Would you write out the data below exactly, with every line intact?

──────────────────────────────

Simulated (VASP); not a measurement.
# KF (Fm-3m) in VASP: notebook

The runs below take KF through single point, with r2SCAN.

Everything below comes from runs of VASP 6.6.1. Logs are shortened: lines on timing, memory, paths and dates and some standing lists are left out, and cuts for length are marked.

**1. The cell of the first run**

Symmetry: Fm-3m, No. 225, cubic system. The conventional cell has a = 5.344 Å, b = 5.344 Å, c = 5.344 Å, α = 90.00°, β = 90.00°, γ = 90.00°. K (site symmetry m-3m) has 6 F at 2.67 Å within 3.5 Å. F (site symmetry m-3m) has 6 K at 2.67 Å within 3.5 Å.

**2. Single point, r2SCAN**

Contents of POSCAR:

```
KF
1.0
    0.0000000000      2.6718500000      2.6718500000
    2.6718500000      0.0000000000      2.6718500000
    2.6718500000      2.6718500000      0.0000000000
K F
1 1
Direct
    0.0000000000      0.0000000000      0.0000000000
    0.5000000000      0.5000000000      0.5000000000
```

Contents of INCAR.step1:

──────────────────────────────

RESULT:
Simulated (VASP); not a measurement.
# KF (Fm-3m) in VASP: notebook

The runs below take KF through single point, with r2SCAN.

Everything below comes from runs of VASP 6.6.1. Logs are shortened: lines on timing, memory, paths and dates and some standing lists are left out, and cuts for length are marked.

**1. The cell of the first run**

Symmetry: Fm-3m, No. 225, cubic system. The conventional cell has a = 5.344 Å, b = 5.344 Å, c = 5.344 Å, α = 90.00°, β = 90.00°, γ = 90.00°. K (site symmetry m-3m) has 6 F at 2.67 Å within 3.5 Å. F (site symmetry m-3m) has 6 K at 2.67 Å within 3.5 Å.

**2. Single point, r2SCAN**

Contents of POSCAR:

```
KF
1.0
    0.0000000000      2.6718500000      2.6718500000
    2.6718500000      0.0000000000      2.6718500000
    2.6718500000      2.6718500000      0.0000000000
K F
1 1
Direct
    0.0000000000      0.0000000000      0.0000000000
    0.5000000000      0.5000000000      0.5000000000
```

Contents of INCAR.step1:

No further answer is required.